* **Work instruction**: Print every line of the listing below, starting with the line that holds "at a tilt).*" and going on through the line that holds "The geometry comes", both included, and print nothing else.

◆ ◆ ◆
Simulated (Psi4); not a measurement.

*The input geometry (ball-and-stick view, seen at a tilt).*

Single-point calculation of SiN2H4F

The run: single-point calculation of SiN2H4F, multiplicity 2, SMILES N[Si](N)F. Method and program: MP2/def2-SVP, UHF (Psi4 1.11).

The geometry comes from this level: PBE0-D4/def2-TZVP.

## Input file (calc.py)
◆ ◆ ◆

* **Written answer**:
*The input geometry (ball-and-stick view, seen at a tilt).*

Single-point calculation of SiN2H4F

The run: single-point calculation of SiN2H4F, multiplicity 2, SMILES N[Si](N)F. Method and program: MP2/def2-SVP, UHF (Psi4 1.11).

The geometry comes from this level: PBE0-D4/def2-TZVP.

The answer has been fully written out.